(Data begins)

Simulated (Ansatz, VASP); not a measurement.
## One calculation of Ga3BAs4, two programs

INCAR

(Data ends)

• **Assigned task**:
Copy out every record above exactly as written.

• **Worked solution**:
Simulated (Ansatz, VASP); not a measurement.
## One calculation of Ga3BAs4, two programs

INCAR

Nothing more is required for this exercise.